:: WORK REQUEST ::
Write out each entry word for word.

DATA UNDER STUDY section start
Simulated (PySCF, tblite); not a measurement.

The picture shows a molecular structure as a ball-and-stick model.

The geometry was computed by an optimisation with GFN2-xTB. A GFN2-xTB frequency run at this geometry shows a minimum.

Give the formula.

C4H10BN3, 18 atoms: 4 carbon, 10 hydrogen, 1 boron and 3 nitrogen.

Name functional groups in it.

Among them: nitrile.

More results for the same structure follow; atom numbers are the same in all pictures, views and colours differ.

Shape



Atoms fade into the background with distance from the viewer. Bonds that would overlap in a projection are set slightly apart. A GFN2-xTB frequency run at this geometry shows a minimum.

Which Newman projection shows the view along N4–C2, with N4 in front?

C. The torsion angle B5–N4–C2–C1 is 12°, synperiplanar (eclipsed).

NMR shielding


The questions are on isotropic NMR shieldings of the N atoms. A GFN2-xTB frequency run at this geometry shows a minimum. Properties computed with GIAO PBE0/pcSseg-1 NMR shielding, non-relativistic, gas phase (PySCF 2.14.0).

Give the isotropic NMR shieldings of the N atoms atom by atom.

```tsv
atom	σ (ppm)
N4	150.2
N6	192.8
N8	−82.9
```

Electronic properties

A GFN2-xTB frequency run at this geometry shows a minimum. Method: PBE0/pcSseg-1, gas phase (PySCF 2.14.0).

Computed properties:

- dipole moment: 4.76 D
DATA UNDER STUDY section end

:: SOLUTION ::
Simulated (PySCF, tblite); not a measurement.

The picture shows a molecular structure as a ball-and-stick model.

The geometry was computed by an optimisation with GFN2-xTB. A GFN2-xTB frequency run at this geometry shows a minimum.

Give the formula.

C4H10BN3, 18 atoms: 4 carbon, 10 hydrogen, 1 boron and 3 nitrogen.

Name functional groups in it.

Among them: nitrile.

More results for the same structure follow; atom numbers are the same in all pictures, views and colours differ.

Shape



Atoms fade into the background with distance from the viewer. Bonds that would overlap in a projection are set slightly apart. A GFN2-xTB frequency run at this geometry shows a minimum.

Which Newman projection shows the view along N4–C2, with N4 in front?

C. The torsion angle B5–N4–C2–C1 is 12°, synperiplanar (eclipsed).

NMR shielding


The questions are on isotropic NMR shieldings of the N atoms. A GFN2-xTB frequency run at this geometry shows a minimum. Properties computed with GIAO PBE0/pcSseg-1 NMR shielding, non-relativistic, gas phase (PySCF 2.14.0).

Give the isotropic NMR shieldings of the N atoms atom by atom.

```tsv
atom	σ (ppm)
N4	150.2
N6	192.8
N8	−82.9
```

Electronic properties

A GFN2-xTB frequency run at this geometry shows a minimum. Method: PBE0/pcSseg-1, gas phase (PySCF 2.14.0).

Computed properties:

- dipole moment: 4.76 D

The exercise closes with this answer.